## REQUIREMENT
Stop after the line that contains "spin multiplicity 1."; until then, restate each line of the entries word for word from the very first.

## INFORMATION SUPPLIED
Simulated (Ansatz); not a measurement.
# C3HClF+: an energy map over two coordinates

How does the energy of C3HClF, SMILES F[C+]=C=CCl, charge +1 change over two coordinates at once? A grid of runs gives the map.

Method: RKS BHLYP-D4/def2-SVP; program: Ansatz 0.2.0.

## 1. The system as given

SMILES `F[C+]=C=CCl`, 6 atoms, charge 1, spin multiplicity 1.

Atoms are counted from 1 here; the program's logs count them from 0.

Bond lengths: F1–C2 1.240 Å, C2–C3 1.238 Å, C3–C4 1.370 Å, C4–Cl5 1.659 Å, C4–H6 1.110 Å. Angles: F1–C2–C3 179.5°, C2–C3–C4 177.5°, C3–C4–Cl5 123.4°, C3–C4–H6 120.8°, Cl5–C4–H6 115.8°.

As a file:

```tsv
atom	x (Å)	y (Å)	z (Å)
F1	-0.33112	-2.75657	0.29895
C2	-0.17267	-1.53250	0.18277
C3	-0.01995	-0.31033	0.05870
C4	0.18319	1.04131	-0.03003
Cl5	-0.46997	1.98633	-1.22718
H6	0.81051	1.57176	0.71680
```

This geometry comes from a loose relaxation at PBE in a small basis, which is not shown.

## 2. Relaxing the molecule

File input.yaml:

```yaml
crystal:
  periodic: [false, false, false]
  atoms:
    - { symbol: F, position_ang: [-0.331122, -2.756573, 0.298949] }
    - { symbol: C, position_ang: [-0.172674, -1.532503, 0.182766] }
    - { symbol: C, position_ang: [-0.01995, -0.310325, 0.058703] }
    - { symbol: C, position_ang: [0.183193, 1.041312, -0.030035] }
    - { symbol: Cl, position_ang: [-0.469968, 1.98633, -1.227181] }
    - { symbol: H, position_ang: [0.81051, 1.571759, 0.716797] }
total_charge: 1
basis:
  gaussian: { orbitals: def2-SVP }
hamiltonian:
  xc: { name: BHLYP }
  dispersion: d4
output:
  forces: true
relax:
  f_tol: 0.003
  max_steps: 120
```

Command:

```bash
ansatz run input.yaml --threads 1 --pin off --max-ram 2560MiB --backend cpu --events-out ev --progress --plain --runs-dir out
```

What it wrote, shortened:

## SOLUTION
Simulated (Ansatz); not a measurement.
# C3HClF+: an energy map over two coordinates

How does the energy of C3HClF, SMILES F[C+]=C=CCl, charge +1 change over two coordinates at once? A grid of runs gives the map.

Method: RKS BHLYP-D4/def2-SVP; program: Ansatz 0.2.0.

## 1. The system as given

SMILES `F[C+]=C=CCl`, 6 atoms, charge 1, spin multiplicity 1.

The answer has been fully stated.